— Requirement —
Give back the listing word for word, from top to bottom.

↓

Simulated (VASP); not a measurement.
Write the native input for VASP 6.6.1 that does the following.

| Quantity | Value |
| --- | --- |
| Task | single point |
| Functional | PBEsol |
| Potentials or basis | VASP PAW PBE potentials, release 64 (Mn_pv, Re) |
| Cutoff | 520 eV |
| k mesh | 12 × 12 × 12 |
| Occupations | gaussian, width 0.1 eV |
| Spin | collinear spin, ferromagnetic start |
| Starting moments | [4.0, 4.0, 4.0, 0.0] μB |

↑

— Problem solution —
Simulated (VASP); not a measurement.
Write the native input for VASP 6.6.1 that does the following.

| Quantity | Value |
| --- | --- |
| Task | single point |
| Functional | PBEsol |
| Potentials or basis | VASP PAW PBE potentials, release 64 (Mn_pv, Re) |
| Cutoff | 520 eV |
| k mesh | 12 × 12 × 12 |
| Occupations | gaussian, width 0.1 eV |
| Spin | collinear spin, ferromagnetic start |
| Starting moments | [4.0, 4.0, 4.0, 0.0] μB |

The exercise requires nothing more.